> _Listed records_:
____________

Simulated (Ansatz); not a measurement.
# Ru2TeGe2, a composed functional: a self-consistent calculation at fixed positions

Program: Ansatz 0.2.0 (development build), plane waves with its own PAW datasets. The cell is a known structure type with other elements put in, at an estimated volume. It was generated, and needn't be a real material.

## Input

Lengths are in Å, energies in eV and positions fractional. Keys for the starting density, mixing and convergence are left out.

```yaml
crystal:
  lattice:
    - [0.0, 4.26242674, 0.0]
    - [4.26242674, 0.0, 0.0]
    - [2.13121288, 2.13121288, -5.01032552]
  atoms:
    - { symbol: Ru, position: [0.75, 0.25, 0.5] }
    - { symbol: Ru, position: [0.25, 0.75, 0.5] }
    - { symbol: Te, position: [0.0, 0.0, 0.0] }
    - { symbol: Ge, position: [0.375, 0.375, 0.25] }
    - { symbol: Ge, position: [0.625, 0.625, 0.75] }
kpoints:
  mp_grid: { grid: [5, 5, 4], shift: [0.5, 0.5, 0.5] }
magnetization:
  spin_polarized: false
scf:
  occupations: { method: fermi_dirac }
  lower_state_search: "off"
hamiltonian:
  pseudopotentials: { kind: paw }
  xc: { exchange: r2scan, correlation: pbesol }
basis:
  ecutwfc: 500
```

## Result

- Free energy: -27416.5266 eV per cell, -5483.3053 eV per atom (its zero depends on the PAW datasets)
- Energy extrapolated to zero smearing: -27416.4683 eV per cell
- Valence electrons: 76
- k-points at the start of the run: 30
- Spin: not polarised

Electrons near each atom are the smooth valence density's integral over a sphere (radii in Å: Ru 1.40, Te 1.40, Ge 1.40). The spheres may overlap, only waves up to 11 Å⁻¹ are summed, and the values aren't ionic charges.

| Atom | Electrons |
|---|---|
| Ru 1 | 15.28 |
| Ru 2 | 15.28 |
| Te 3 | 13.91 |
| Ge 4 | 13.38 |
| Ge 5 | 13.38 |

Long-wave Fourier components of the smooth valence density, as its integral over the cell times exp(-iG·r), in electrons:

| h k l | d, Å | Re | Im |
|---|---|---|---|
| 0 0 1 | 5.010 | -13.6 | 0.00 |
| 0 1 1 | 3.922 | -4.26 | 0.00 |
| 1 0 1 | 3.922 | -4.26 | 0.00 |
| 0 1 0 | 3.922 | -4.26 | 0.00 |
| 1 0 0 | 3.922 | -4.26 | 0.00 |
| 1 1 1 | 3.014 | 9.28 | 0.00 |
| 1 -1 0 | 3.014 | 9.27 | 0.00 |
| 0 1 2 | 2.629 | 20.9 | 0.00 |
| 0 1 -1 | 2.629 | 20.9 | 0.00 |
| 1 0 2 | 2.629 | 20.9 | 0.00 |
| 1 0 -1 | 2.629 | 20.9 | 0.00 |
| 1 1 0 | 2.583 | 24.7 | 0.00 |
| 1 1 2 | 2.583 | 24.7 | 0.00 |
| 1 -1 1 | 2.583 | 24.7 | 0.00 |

____________

> _Work instruction_: Write down, word for word, the lines above from the one containing "- Energy extrapolated" through the one containing "3 | 13.91 |", both ends included.

> _Reply_:
- Energy extrapolated to zero smearing: -27416.4683 eV per cell
- Valence electrons: 76
- k-points at the start of the run: 30
- Spin: not polarised

Electrons near each atom are the smooth valence density's integral over a sphere (radii in Å: Ru 1.40, Te 1.40, Ge 1.40). The spheres may overlap, only waves up to 11 Å⁻¹ are summed, and the values aren't ionic charges.

| Atom | Electrons |
|---|---|
| Ru 1 | 15.28 |
| Ru 2 | 15.28 |
| Te 3 | 13.91 |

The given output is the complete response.